- _ASSIGNMENT_: Could you repeat every record exactly as it appears?

################
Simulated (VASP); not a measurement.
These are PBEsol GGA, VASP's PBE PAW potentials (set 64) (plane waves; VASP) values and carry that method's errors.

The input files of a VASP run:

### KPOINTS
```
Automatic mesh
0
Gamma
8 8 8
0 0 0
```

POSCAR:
################

- _TASK RESPONSE_:
Simulated (VASP); not a measurement.
These are PBEsol GGA, VASP's PBE PAW potentials (set 64) (plane waves; VASP) values and carry that method's errors.

The input files of a VASP run:

### KPOINTS
```
Automatic mesh
0
Gamma
8 8 8
0 0 0
```

POSCAR:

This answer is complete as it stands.